All lines from the opening of the data to the line containing "Against the listed" must be returned unchanged, and only those lines.

------------------------------------------------

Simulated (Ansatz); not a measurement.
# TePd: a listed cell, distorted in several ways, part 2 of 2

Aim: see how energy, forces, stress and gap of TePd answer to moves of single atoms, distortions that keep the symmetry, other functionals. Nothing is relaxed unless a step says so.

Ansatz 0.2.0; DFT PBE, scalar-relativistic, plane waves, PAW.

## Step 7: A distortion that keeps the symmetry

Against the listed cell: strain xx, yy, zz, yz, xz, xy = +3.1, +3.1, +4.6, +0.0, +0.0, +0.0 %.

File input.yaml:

------------------------------------------------

### EXPECTED ANSWER
Simulated (Ansatz); not a measurement.
# TePd: a listed cell, distorted in several ways, part 2 of 2

Aim: see how energy, forces, stress and gap of TePd answer to moves of single atoms, distortions that keep the symmetry, other functionals. Nothing is relaxed unless a step says so.

Ansatz 0.2.0; DFT PBE, scalar-relativistic, plane waves, PAW.

## Step 7: A distortion that keeps the symmetry

Against the listed cell: strain xx, yy, zz, yz, xz, xy = +3.1, +3.1, +4.6, +0.0, +0.0, +0.0 %.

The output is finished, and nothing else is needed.